▸ **Brief**:
Extract each line of the data below exactly as written.

Given data below:

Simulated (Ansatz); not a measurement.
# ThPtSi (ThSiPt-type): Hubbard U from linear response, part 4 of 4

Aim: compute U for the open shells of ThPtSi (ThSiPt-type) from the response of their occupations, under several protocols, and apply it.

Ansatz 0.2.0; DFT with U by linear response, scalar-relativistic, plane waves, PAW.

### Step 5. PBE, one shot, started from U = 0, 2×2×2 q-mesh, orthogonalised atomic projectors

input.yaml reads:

End of Given data.

▸ **Exercise response**:
Simulated (Ansatz); not a measurement.
# ThPtSi (ThSiPt-type): Hubbard U from linear response, part 4 of 4

Aim: compute U for the open shells of ThPtSi (ThSiPt-type) from the response of their occupations, under several protocols, and apply it.

Ansatz 0.2.0; DFT with U by linear response, scalar-relativistic, plane waves, PAW.

### Step 5. PBE, one shot, started from U = 0, 2×2×2 q-mesh, orthogonalised atomic projectors

input.yaml reads:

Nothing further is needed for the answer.